--- START ---

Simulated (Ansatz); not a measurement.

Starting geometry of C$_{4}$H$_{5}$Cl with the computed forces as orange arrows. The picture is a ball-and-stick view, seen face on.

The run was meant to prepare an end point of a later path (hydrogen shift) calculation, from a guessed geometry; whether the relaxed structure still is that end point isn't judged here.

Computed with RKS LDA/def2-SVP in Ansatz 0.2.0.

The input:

--- END ---

## [ASSIGNED TASK]
Each and every record above needs writing out exactly.

## [EXERCISE ANSWER]
Simulated (Ansatz); not a measurement.

Starting geometry of C$_{4}$H$_{5}$Cl with the computed forces as orange arrows. The picture is a ball-and-stick view, seen face on.

The run was meant to prepare an end point of a later path (hydrogen shift) calculation, from a guessed geometry; whether the relaxed structure still is that end point isn't judged here.

Computed with RKS LDA/def2-SVP in Ansatz 0.2.0.

The input:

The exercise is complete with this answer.